| Brief |
From the top of the records below down to the line containing "Wanted: XPS lines", reproduce every line exactly.

+ + + +

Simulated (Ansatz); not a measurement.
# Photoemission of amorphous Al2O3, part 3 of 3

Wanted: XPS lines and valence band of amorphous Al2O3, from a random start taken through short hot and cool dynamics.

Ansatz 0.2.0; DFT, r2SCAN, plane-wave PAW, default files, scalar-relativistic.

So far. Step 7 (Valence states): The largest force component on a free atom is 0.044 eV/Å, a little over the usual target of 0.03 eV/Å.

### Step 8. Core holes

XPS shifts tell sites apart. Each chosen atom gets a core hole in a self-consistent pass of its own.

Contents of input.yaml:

+ + + +

| Exercise output |
Simulated (Ansatz); not a measurement.
# Photoemission of amorphous Al2O3, part 3 of 3

Wanted: XPS lines and valence band of amorphous Al2O3, from a random start taken through short hot and cool dynamics.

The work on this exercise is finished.